== Brief ==
From the entries below, copy exactly the lines from the one that contains "Method: RKS SPW92" through the one that contains "## Step 2: Relaxation", both included, and only those.

+ + + + +

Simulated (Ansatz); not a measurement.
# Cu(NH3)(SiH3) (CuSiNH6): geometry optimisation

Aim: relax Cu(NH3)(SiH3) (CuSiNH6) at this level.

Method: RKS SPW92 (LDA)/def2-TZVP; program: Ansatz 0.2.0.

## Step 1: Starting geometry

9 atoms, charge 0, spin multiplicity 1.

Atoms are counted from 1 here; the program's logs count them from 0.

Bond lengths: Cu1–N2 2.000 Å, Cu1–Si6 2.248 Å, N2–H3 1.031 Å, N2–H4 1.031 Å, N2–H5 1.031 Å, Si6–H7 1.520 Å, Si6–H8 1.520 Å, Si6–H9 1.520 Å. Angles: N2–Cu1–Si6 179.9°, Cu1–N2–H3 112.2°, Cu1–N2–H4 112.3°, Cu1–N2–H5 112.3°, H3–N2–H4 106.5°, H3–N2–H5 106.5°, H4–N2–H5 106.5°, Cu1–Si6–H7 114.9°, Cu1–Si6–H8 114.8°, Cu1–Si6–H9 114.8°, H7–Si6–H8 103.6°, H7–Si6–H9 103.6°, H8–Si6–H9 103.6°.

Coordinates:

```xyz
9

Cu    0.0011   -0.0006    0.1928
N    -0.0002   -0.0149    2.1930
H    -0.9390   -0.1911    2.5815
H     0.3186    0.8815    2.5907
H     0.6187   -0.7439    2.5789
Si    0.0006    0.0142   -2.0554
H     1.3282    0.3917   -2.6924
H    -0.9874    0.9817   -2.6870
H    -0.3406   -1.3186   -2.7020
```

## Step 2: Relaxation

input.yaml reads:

+ + + + +

== Exercise result ==
Method: RKS SPW92 (LDA)/def2-TZVP; program: Ansatz 0.2.0.

## Step 1: Starting geometry

9 atoms, charge 0, spin multiplicity 1.

Atoms are counted from 1 here; the program's logs count them from 0.

Bond lengths: Cu1–N2 2.000 Å, Cu1–Si6 2.248 Å, N2–H3 1.031 Å, N2–H4 1.031 Å, N2–H5 1.031 Å, Si6–H7 1.520 Å, Si6–H8 1.520 Å, Si6–H9 1.520 Å. Angles: N2–Cu1–Si6 179.9°, Cu1–N2–H3 112.2°, Cu1–N2–H4 112.3°, Cu1–N2–H5 112.3°, H3–N2–H4 106.5°, H3–N2–H5 106.5°, H4–N2–H5 106.5°, Cu1–Si6–H7 114.9°, Cu1–Si6–H8 114.8°, Cu1–Si6–H9 114.8°, H7–Si6–H8 103.6°, H7–Si6–H9 103.6°, H8–Si6–H9 103.6°.

Coordinates:

```xyz
9

Cu    0.0011   -0.0006    0.1928
N    -0.0002   -0.0149    2.1930
H    -0.9390   -0.1911    2.5815
H     0.3186    0.8815    2.5907
H     0.6187   -0.7439    2.5789
Si    0.0006    0.0142   -2.0554
H     1.3282    0.3917   -2.6924
H    -0.9874    0.9817   -2.6870
H    -0.3406   -1.3186   -2.7020
```

## Step 2: Relaxation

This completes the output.